* **Requirement**:
The lines to reproduce run from the first one below to the line containing "The smearing width", both included. Reproduce them exactly and nothing else.

* **Entries supplied**:
+--
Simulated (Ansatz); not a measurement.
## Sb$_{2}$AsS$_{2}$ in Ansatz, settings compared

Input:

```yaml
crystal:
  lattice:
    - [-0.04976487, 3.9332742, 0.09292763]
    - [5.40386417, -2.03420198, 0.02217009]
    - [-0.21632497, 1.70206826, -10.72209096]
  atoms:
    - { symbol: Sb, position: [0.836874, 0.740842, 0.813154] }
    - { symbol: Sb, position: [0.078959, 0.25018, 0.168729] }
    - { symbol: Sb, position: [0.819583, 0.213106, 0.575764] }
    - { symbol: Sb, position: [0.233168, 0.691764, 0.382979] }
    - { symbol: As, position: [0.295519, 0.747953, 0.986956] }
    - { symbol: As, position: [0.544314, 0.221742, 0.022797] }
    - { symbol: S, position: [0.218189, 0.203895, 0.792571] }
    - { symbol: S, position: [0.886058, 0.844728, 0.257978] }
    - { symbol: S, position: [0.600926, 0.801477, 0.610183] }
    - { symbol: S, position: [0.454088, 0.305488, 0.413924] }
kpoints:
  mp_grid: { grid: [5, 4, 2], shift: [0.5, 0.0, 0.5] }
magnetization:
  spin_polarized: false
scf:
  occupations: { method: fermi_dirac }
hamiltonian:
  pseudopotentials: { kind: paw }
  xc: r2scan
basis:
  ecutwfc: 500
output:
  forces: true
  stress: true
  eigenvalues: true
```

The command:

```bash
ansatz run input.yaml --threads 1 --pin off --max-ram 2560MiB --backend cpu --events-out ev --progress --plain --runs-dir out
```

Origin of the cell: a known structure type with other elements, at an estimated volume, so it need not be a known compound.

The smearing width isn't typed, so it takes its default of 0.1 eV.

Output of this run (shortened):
+--

* **Answer space**:
Simulated (Ansatz); not a measurement.
## Sb$_{2}$AsS$_{2}$ in Ansatz, settings compared

Input:

```yaml
crystal:
  lattice:
    - [-0.04976487, 3.9332742, 0.09292763]
    - [5.40386417, -2.03420198, 0.02217009]
    - [-0.21632497, 1.70206826, -10.72209096]
  atoms:
    - { symbol: Sb, position: [0.836874, 0.740842, 0.813154] }
    - { symbol: Sb, position: [0.078959, 0.25018, 0.168729] }
    - { symbol: Sb, position: [0.819583, 0.213106, 0.575764] }
    - { symbol: Sb, position: [0.233168, 0.691764, 0.382979] }
    - { symbol: As, position: [0.295519, 0.747953, 0.986956] }
    - { symbol: As, position: [0.544314, 0.221742, 0.022797] }
    - { symbol: S, position: [0.218189, 0.203895, 0.792571] }
    - { symbol: S, position: [0.886058, 0.844728, 0.257978] }
    - { symbol: S, position: [0.600926, 0.801477, 0.610183] }
    - { symbol: S, position: [0.454088, 0.305488, 0.413924] }
kpoints:
  mp_grid: { grid: [5, 4, 2], shift: [0.5, 0.0, 0.5] }
magnetization:
  spin_polarized: false
scf:
  occupations: { method: fermi_dirac }
hamiltonian:
  pseudopotentials: { kind: paw }
  xc: r2scan
basis:
  ecutwfc: 500
output:
  forces: true
  stress: true
  eigenvalues: true
```

The command:

```bash
ansatz run input.yaml --threads 1 --pin off --max-ram 2560MiB --backend cpu --events-out ev --progress --plain --runs-dir out
```

Origin of the cell: a known structure type with other elements, at an estimated volume, so it need not be a known compound.

The smearing width isn't typed, so it takes its default of 0.1 eV.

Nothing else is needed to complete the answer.